◆ Requirement
Reproduce the listing below in its entirety. Change nothing.

◆ Supplied information
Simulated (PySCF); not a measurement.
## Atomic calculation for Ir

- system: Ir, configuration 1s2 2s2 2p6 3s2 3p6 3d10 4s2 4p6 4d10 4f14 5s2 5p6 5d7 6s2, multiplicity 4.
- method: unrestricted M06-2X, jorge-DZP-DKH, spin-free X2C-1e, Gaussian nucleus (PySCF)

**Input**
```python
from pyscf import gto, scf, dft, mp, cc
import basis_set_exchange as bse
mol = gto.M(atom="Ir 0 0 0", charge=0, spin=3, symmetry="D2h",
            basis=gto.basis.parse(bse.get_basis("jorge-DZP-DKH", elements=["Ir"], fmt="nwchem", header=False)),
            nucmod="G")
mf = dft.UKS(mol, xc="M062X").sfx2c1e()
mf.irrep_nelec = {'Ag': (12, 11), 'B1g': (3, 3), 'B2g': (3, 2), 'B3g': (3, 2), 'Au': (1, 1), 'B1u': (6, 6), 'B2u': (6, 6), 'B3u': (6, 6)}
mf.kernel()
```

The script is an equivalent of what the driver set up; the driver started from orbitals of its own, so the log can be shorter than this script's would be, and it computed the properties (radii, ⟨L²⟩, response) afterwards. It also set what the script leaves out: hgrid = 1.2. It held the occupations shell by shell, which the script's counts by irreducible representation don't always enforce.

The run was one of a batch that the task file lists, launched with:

◆ Written response
Simulated (PySCF); not a measurement.
## Atomic calculation for Ir

- system: Ir, configuration 1s2 2s2 2p6 3s2 3p6 3d10 4s2 4p6 4d10 4f14 5s2 5p6 5d7 6s2, multiplicity 4.
- method: unrestricted M06-2X, jorge-DZP-DKH, spin-free X2C-1e, Gaussian nucleus (PySCF)

**Input**
```python
from pyscf import gto, scf, dft, mp, cc
import basis_set_exchange as bse
mol = gto.M(atom="Ir 0 0 0", charge=0, spin=3, symmetry="D2h",
            basis=gto.basis.parse(bse.get_basis("jorge-DZP-DKH", elements=["Ir"], fmt="nwchem", header=False)),
            nucmod="G")
mf = dft.UKS(mol, xc="M062X").sfx2c1e()
mf.irrep_nelec = {'Ag': (12, 11), 'B1g': (3, 3), 'B2g': (3, 2), 'B3g': (3, 2), 'Au': (1, 1), 'B1u': (6, 6), 'B2u': (6, 6), 'B3u': (6, 6)}
mf.kernel()
```

The script is an equivalent of what the driver set up; the driver started from orbitals of its own, so the log can be shorter than this script's would be, and it computed the properties (radii, ⟨L²⟩, response) afterwards. It also set what the script leaves out: hgrid = 1.2. It held the occupations shell by shell, which the script's counts by irreducible representation don't always enforce.

The run was one of a batch that the task file lists, launched with:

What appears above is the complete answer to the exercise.